The required output is the exact run of lines below that opens at the line with "2 further runs" and closes at the line with "The basis set 6-31G*".

Data to examine:
┏━━

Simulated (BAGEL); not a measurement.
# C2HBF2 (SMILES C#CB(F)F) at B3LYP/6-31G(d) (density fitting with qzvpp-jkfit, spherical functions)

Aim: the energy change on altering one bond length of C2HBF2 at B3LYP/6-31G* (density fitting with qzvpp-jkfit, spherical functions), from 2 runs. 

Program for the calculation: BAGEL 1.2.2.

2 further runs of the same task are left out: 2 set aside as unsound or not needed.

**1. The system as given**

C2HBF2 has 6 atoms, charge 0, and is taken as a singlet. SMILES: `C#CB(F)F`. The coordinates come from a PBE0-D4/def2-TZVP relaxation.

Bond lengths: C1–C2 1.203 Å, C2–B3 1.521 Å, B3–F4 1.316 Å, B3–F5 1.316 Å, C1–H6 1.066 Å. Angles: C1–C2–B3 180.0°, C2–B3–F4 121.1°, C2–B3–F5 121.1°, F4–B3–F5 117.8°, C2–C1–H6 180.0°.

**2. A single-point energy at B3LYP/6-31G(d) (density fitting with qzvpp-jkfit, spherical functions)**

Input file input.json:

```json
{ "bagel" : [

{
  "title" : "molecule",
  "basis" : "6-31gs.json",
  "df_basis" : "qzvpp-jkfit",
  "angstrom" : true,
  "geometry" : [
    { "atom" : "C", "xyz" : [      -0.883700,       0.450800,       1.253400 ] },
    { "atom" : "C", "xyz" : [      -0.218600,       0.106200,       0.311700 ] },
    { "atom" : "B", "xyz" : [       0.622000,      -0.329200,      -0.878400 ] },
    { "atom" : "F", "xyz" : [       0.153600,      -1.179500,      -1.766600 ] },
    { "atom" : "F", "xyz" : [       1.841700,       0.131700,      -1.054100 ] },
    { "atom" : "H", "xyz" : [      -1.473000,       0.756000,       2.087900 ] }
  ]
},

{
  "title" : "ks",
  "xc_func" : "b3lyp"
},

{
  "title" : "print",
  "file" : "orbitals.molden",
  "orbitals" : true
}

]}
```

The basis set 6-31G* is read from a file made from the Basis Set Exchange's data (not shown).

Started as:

┗━━

Exercise output:
2 further runs of the same task are left out: 2 set aside as unsound or not needed.

**1. The system as given**

C2HBF2 has 6 atoms, charge 0, and is taken as a singlet. SMILES: `C#CB(F)F`. The coordinates come from a PBE0-D4/def2-TZVP relaxation.

Bond lengths: C1–C2 1.203 Å, C2–B3 1.521 Å, B3–F4 1.316 Å, B3–F5 1.316 Å, C1–H6 1.066 Å. Angles: C1–C2–B3 180.0°, C2–B3–F4 121.1°, C2–B3–F5 121.1°, F4–B3–F5 117.8°, C2–C1–H6 180.0°.

**2. A single-point energy at B3LYP/6-31G(d) (density fitting with qzvpp-jkfit, spherical functions)**

Input file input.json:

```json
{ "bagel" : [

{
  "title" : "molecule",
  "basis" : "6-31gs.json",
  "df_basis" : "qzvpp-jkfit",
  "angstrom" : true,
  "geometry" : [
    { "atom" : "C", "xyz" : [      -0.883700,       0.450800,       1.253400 ] },
    { "atom" : "C", "xyz" : [      -0.218600,       0.106200,       0.311700 ] },
    { "atom" : "B", "xyz" : [       0.622000,      -0.329200,      -0.878400 ] },
    { "atom" : "F", "xyz" : [       0.153600,      -1.179500,      -1.766600 ] },
    { "atom" : "F", "xyz" : [       1.841700,       0.131700,      -1.054100 ] },
    { "atom" : "H", "xyz" : [      -1.473000,       0.756000,       2.087900 ] }
  ]
},

{
  "title" : "ks",
  "xc_func" : "b3lyp"
},

{
  "title" : "print",
  "file" : "orbitals.molden",
  "orbitals" : true
}

]}
```

The basis set 6-31G* is read from a file made from the Basis Set Exchange's data (not shown).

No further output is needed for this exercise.